§ ASSIGNED TASK: From the entries below, please output exactly the lines starting at the one containing "Wanted: the gap, valleys, effective" and ending at the one containing "## Step 11: The", both included.

____________
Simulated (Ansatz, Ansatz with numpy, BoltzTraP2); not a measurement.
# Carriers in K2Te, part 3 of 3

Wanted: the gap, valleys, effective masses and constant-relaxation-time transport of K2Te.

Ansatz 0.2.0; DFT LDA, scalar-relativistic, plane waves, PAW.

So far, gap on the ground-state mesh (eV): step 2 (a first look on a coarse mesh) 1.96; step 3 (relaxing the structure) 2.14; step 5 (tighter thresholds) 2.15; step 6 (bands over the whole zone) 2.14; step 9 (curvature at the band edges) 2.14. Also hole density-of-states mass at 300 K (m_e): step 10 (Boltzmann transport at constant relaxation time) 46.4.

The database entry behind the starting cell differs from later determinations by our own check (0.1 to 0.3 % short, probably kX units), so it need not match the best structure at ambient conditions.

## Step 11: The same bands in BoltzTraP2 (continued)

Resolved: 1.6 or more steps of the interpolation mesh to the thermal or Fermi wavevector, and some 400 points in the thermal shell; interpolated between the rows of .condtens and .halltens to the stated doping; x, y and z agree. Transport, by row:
____________

§ WRITTEN SOLUTION:
Wanted: the gap, valleys, effective masses and constant-relaxation-time transport of K2Te.

Ansatz 0.2.0; DFT LDA, scalar-relativistic, plane waves, PAW.

So far, gap on the ground-state mesh (eV): step 2 (a first look on a coarse mesh) 1.96; step 3 (relaxing the structure) 2.14; step 5 (tighter thresholds) 2.15; step 6 (bands over the whole zone) 2.14; step 9 (curvature at the band edges) 2.14. Also hole density-of-states mass at 300 K (m_e): step 10 (Boltzmann transport at constant relaxation time) 46.4.

The database entry behind the starting cell differs from later determinations by our own check (0.1 to 0.3 % short, probably kX units), so it need not match the best structure at ambient conditions.

## Step 11: The same bands in BoltzTraP2 (continued)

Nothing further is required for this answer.